_Requirement_. Retype every entry below without altering anything.

★ ★ ★ ★

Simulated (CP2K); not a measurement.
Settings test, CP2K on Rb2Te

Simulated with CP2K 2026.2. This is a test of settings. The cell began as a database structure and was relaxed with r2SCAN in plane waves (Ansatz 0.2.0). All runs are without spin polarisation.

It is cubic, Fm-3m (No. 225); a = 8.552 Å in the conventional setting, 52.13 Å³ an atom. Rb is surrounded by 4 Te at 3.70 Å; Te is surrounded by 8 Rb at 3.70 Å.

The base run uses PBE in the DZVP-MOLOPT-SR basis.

★ ★ ★ ★

_Result_.
Simulated (CP2K); not a measurement.
Settings test, CP2K on Rb2Te

Simulated with CP2K 2026.2. This is a test of settings. The cell began as a database structure and was relaxed with r2SCAN in plane waves (Ansatz 0.2.0). All runs are without spin polarisation.

It is cubic, Fm-3m (No. 225); a = 8.552 Å in the conventional setting, 52.13 Å³ an atom. Rb is surrounded by 4 Te at 3.70 Å; Te is surrounded by 8 Rb at 3.70 Å.

The base run uses PBE in the DZVP-MOLOPT-SR basis.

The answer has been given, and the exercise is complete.